*Information given*:
┌──

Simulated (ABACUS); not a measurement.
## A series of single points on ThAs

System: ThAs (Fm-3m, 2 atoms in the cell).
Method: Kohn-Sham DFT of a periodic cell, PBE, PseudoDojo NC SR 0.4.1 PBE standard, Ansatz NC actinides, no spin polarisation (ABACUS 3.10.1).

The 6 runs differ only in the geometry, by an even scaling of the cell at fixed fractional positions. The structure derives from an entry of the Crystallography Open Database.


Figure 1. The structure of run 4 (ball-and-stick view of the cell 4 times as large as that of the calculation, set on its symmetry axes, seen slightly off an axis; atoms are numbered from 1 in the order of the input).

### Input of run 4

└──

*Work order*:
Transcribe every entry word for word.

*Problem solution*:
Simulated (ABACUS); not a measurement.
## A series of single points on ThAs

System: ThAs (Fm-3m, 2 atoms in the cell).
Method: Kohn-Sham DFT of a periodic cell, PBE, PseudoDojo NC SR 0.4.1 PBE standard, Ansatz NC actinides, no spin polarisation (ABACUS 3.10.1).

The 6 runs differ only in the geometry, by an even scaling of the cell at fixed fractional positions. The structure derives from an entry of the Crystallography Open Database.


Figure 1. The structure of run 4 (ball-and-stick view of the cell 4 times as large as that of the calculation, set on its symmetry axes, seen slightly off an axis; atoms are numbered from 1 in the order of the input).

### Input of run 4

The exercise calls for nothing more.